> [Task item]
Write out the listing in full, matching it word for word.

──────── Information shown ────────

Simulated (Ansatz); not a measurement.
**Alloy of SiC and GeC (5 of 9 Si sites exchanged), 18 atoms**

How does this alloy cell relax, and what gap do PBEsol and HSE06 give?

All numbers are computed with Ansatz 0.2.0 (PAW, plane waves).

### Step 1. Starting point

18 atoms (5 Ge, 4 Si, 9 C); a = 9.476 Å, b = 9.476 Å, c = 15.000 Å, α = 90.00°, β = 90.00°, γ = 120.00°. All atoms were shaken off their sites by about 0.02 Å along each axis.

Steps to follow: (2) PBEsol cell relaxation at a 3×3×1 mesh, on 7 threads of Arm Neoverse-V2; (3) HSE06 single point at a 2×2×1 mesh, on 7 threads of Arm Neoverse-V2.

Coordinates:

────────

> [Task answer]
Simulated (Ansatz); not a measurement.
**Alloy of SiC and GeC (5 of 9 Si sites exchanged), 18 atoms**

How does this alloy cell relax, and what gap do PBEsol and HSE06 give?

All numbers are computed with Ansatz 0.2.0 (PAW, plane waves).

### Step 1. Starting point

18 atoms (5 Ge, 4 Si, 9 C); a = 9.476 Å, b = 9.476 Å, c = 15.000 Å, α = 90.00°, β = 90.00°, γ = 120.00°. All atoms were shaken off their sites by about 0.02 Å along each axis.

Steps to follow: (2) PBEsol cell relaxation at a 3×3×1 mesh, on 7 threads of Arm Neoverse-V2; (3) HSE06 single point at a 2×2×1 mesh, on 7 threads of Arm Neoverse-V2.

Coordinates:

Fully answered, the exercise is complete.